*** Opening of RAW DATA ***

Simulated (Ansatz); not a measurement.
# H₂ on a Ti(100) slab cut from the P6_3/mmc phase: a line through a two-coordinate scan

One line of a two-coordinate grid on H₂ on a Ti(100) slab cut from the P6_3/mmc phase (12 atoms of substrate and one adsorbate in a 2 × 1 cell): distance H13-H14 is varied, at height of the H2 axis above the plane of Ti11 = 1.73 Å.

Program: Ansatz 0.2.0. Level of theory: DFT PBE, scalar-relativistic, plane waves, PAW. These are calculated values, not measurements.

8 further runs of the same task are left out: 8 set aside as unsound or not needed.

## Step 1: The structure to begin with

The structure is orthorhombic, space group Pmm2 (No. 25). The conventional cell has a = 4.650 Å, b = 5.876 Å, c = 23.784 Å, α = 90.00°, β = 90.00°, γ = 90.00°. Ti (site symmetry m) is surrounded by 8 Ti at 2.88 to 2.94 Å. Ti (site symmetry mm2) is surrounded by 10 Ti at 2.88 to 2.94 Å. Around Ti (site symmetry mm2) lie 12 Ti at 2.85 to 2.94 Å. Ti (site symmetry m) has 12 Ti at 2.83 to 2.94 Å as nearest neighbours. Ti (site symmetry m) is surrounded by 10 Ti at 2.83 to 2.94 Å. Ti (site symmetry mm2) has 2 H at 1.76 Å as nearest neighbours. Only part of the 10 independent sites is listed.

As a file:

*** Close of RAW DATA ***

ACTIVITY
Your answer should be the lines above from the one containing "# H₂ on a Ti(100)" through the one containing "The structure is", copied exactly and with both ends kept.

ANSWER SECTION
# H₂ on a Ti(100) slab cut from the P6_3/mmc phase: a line through a two-coordinate scan

One line of a two-coordinate grid on H₂ on a Ti(100) slab cut from the P6_3/mmc phase (12 atoms of substrate and one adsorbate in a 2 × 1 cell): distance H13-H14 is varied, at height of the H2 axis above the plane of Ti11 = 1.73 Å.

Program: Ansatz 0.2.0. Level of theory: DFT PBE, scalar-relativistic, plane waves, PAW. These are calculated values, not measurements.

8 further runs of the same task are left out: 8 set aside as unsound or not needed.

## Step 1: The structure to begin with

The structure is orthorhombic, space group Pmm2 (No. 25). The conventional cell has a = 4.650 Å, b = 5.876 Å, c = 23.784 Å, α = 90.00°, β = 90.00°, γ = 90.00°. Ti (site symmetry m) is surrounded by 8 Ti at 2.88 to 2.94 Å. Ti (site symmetry mm2) is surrounded by 10 Ti at 2.88 to 2.94 Å. Around Ti (site symmetry mm2) lie 12 Ti at 2.85 to 2.94 Å. Ti (site symmetry m) has 12 Ti at 2.83 to 2.94 Å as nearest neighbours. Ti (site symmetry m) is surrounded by 10 Ti at 2.83 to 2.94 Å. Ti (site symmetry mm2) has 2 H at 1.76 Å as nearest neighbours. Only part of the 10 independent sites is listed.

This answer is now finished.